- Input data
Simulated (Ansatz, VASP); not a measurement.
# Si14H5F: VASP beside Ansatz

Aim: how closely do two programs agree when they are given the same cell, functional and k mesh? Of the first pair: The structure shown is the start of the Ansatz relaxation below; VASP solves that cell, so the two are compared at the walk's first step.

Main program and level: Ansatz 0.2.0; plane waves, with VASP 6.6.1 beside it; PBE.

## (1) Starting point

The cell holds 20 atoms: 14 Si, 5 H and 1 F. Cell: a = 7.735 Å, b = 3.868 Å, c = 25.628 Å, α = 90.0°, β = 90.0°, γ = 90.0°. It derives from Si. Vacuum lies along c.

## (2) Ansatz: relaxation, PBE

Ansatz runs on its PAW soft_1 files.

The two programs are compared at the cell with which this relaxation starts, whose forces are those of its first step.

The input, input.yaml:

- Work request
Set all of the entries down again, exactly as they were given.

- Exercise response
Simulated (Ansatz, VASP); not a measurement.
# Si14H5F: VASP beside Ansatz

Aim: how closely do two programs agree when they are given the same cell, functional and k mesh? Of the first pair: The structure shown is the start of the Ansatz relaxation below; VASP solves that cell, so the two are compared at the walk's first step.

Main program and level: Ansatz 0.2.0; plane waves, with VASP 6.6.1 beside it; PBE.

## (1) Starting point

The cell holds 20 atoms: 14 Si, 5 H and 1 F. Cell: a = 7.735 Å, b = 3.868 Å, c = 25.628 Å, α = 90.0°, β = 90.0°, γ = 90.0°. It derives from Si. Vacuum lies along c.

## (2) Ansatz: relaxation, PBE

Ansatz runs on its PAW soft_1 files.

The two programs are compared at the cell with which this relaxation starts, whose forces are those of its first step.

The input, input.yaml:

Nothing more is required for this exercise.